Supplied material ▸
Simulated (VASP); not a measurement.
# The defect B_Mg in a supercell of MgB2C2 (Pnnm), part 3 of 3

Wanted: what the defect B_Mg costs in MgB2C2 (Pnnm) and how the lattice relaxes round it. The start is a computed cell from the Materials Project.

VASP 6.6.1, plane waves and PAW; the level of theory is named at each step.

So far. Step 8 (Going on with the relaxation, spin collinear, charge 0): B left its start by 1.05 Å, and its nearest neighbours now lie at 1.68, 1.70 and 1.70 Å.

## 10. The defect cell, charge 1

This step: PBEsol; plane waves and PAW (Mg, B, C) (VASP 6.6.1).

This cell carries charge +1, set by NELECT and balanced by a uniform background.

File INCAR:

Exercise ▸
In full and without alteration, write out each record.

Exercise result ▸
Simulated (VASP); not a measurement.
# The defect B_Mg in a supercell of MgB2C2 (Pnnm), part 3 of 3

Wanted: what the defect B_Mg costs in MgB2C2 (Pnnm) and how the lattice relaxes round it. The start is a computed cell from the Materials Project.

VASP 6.6.1, plane waves and PAW; the level of theory is named at each step.

So far. Step 8 (Going on with the relaxation, spin collinear, charge 0): B left its start by 1.05 Å, and its nearest neighbours now lie at 1.68, 1.70 and 1.70 Å.

## 10. The defect cell, charge 1

This step: PBEsol; plane waves and PAW (Mg, B, C) (VASP 6.6.1).

This cell carries charge +1, set by NELECT and balanced by a uniform background.

File INCAR:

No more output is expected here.